○ ○ ○ ○
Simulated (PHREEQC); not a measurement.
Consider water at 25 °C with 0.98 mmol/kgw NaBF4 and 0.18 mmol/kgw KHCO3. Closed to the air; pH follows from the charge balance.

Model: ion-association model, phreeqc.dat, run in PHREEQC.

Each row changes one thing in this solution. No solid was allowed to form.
○ ○ ○ ○

» **REQUIRED ACTION**: Each line of the material above needs to be returned exactly as written.

» **WRITTEN RESPONSE**:
Simulated (PHREEQC); not a measurement.
Consider water at 25 °C with 0.98 mmol/kgw NaBF4 and 0.18 mmol/kgw KHCO3. Closed to the air; pH follows from the charge balance.

Model: ion-association model, phreeqc.dat, run in PHREEQC.

Each row changes one thing in this solution. No solid was allowed to form.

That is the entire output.